Work item: Write out the following records exactly, each one in full.

(Data extract Opens)
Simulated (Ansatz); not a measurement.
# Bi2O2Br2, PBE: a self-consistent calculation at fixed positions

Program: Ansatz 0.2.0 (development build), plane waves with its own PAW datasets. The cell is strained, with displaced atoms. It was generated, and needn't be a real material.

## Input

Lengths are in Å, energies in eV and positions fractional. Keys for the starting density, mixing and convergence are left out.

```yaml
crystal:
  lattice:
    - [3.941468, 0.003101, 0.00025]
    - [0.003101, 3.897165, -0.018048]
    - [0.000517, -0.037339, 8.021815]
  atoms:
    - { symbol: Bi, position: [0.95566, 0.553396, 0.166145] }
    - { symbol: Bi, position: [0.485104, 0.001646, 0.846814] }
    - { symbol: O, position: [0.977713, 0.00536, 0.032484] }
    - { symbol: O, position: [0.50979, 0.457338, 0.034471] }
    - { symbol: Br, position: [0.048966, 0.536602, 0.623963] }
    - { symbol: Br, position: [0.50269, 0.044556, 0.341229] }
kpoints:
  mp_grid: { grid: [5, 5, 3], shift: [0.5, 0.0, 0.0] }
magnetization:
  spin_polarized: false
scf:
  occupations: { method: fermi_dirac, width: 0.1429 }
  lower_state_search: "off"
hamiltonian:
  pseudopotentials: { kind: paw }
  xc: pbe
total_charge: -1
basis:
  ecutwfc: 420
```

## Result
(Data extract Closes)

Exercise output:
Simulated (Ansatz); not a measurement.
# Bi2O2Br2, PBE: a self-consistent calculation at fixed positions

Program: Ansatz 0.2.0 (development build), plane waves with its own PAW datasets. The cell is strained, with displaced atoms. It was generated, and needn't be a real material.

## Input

Lengths are in Å, energies in eV and positions fractional. Keys for the starting density, mixing and convergence are left out.

```yaml
crystal:
  lattice:
    - [3.941468, 0.003101, 0.00025]
    - [0.003101, 3.897165, -0.018048]
    - [0.000517, -0.037339, 8.021815]
  atoms:
    - { symbol: Bi, position: [0.95566, 0.553396, 0.166145] }
    - { symbol: Bi, position: [0.485104, 0.001646, 0.846814] }
    - { symbol: O, position: [0.977713, 0.00536, 0.032484] }
    - { symbol: O, position: [0.50979, 0.457338, 0.034471] }
    - { symbol: Br, position: [0.048966, 0.536602, 0.623963] }
    - { symbol: Br, position: [0.50269, 0.044556, 0.341229] }
kpoints:
  mp_grid: { grid: [5, 5, 3], shift: [0.5, 0.0, 0.0] }
magnetization:
  spin_polarized: false
scf:
  occupations: { method: fermi_dirac, width: 0.1429 }
  lower_state_search: "off"
hamiltonian:
  pseudopotentials: { kind: paw }
  xc: pbe
total_charge: -1
basis:
  ecutwfc: 420
```

## Result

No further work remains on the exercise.